→ **ASSIGNED TASK**
Give back every entry below, exactly as written.

SUPPLIED ENTRIES below:

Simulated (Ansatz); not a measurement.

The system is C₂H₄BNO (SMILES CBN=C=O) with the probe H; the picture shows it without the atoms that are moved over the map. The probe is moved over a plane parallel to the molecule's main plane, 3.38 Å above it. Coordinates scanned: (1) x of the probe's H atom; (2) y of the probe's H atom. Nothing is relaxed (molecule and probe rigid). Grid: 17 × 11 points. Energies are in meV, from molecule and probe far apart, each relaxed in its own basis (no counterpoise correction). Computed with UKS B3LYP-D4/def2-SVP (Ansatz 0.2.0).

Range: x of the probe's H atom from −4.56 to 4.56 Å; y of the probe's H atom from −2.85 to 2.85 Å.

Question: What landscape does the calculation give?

End of SUPPLIED ENTRIES.

→ **WRITTEN REPLY**
Simulated (Ansatz); not a measurement.

The system is C₂H₄BNO (SMILES CBN=C=O) with the probe H; the picture shows it without the atoms that are moved over the map. The probe is moved over a plane parallel to the molecule's main plane, 3.38 Å above it. Coordinates scanned: (1) x of the probe's H atom; (2) y of the probe's H atom. Nothing is relaxed (molecule and probe rigid). Grid: 17 × 11 points. Energies are in meV, from molecule and probe far apart, each relaxed in its own basis (no counterpoise correction). Computed with UKS B3LYP-D4/def2-SVP (Ansatz 0.2.0).

Range: x of the probe's H atom from −4.56 to 4.56 Å; y of the probe's H atom from −2.85 to 2.85 Å.

Question: What landscape does the calculation give?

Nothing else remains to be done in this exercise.